Beginning with the first line of the data below, set down each line exactly through the line that contains "Program: Ansatz 0.2.0".

> [Given information]:
--- START ---
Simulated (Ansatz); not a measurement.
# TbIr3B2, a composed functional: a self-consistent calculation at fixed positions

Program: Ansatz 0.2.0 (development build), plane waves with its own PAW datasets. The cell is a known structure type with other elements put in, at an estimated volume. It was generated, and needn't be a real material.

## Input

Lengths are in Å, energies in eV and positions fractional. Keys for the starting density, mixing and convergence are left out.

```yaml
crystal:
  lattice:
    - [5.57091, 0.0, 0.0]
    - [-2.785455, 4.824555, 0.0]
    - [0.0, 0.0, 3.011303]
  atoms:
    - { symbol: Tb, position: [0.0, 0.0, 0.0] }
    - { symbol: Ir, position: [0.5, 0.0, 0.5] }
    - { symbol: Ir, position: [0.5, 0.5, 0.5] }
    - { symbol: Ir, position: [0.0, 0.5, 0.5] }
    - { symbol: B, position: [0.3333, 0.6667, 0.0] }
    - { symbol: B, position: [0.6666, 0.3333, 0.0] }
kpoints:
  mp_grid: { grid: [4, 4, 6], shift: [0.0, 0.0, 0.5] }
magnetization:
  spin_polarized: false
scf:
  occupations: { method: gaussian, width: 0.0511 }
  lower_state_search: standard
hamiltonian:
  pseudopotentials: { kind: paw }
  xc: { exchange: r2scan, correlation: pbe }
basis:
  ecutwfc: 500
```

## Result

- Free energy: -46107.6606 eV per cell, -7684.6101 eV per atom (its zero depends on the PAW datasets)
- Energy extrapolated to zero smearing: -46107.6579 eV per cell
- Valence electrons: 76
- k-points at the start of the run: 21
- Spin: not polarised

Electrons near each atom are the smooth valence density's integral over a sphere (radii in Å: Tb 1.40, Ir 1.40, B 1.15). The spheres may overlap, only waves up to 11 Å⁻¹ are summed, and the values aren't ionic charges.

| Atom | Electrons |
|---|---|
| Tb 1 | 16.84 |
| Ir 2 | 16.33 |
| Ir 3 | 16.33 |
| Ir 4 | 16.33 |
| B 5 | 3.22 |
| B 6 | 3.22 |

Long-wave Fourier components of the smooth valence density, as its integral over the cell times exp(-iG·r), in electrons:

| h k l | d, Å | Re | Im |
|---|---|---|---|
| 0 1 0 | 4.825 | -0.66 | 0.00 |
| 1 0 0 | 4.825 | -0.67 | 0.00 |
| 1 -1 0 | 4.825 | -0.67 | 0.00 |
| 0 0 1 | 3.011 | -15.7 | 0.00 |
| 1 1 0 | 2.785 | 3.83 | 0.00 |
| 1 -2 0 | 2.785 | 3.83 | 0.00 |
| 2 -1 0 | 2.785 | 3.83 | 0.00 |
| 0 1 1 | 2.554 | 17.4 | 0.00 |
--- END ---

> [Written answer]:
Simulated (Ansatz); not a measurement.
# TbIr3B2, a composed functional: a self-consistent calculation at fixed positions

Program: Ansatz 0.2.0 (development build), plane waves with its own PAW datasets. The cell is a known structure type with other elements put in, at an estimated volume. It was generated, and needn't be a real material.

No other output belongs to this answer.